Copy out the full listing that comes next, exactly.

------

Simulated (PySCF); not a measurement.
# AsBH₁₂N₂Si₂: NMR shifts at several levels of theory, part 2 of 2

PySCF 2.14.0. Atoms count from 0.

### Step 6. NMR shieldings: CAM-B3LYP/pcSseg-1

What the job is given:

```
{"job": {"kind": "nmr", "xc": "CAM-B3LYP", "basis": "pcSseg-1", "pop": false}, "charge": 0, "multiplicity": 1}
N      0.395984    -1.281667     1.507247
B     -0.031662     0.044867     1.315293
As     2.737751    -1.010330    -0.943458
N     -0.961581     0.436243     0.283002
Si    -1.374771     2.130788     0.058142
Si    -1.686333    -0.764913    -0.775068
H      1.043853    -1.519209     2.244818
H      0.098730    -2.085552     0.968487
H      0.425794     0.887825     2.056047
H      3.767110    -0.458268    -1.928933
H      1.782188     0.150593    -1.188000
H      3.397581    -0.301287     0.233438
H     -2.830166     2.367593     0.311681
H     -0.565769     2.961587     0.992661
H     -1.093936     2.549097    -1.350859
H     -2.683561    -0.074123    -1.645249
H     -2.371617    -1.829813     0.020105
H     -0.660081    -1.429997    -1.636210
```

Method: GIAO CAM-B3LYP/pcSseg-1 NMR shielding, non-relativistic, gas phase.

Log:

------

Response area:
Simulated (PySCF); not a measurement.
# AsBH₁₂N₂Si₂: NMR shifts at several levels of theory, part 2 of 2

PySCF 2.14.0. Atoms count from 0.

### Step 6. NMR shieldings: CAM-B3LYP/pcSseg-1

What the job is given:

```
{"job": {"kind": "nmr", "xc": "CAM-B3LYP", "basis": "pcSseg-1", "pop": false}, "charge": 0, "multiplicity": 1}
N      0.395984    -1.281667     1.507247
B     -0.031662     0.044867     1.315293
As     2.737751    -1.010330    -0.943458
N     -0.961581     0.436243     0.283002
Si    -1.374771     2.130788     0.058142
Si    -1.686333    -0.764913    -0.775068
H      1.043853    -1.519209     2.244818
H      0.098730    -2.085552     0.968487
H      0.425794     0.887825     2.056047
H      3.767110    -0.458268    -1.928933
H      1.782188     0.150593    -1.188000
H      3.397581    -0.301287     0.233438
H     -2.830166     2.367593     0.311681
H     -0.565769     2.961587     0.992661
H     -1.093936     2.549097    -1.350859
H     -2.683561    -0.074123    -1.645249
H     -2.371617    -1.829813     0.020105
H     -0.660081    -1.429997    -1.636210
```

Method: GIAO CAM-B3LYP/pcSseg-1 NMR shielding, non-relativistic, gas phase.

Log:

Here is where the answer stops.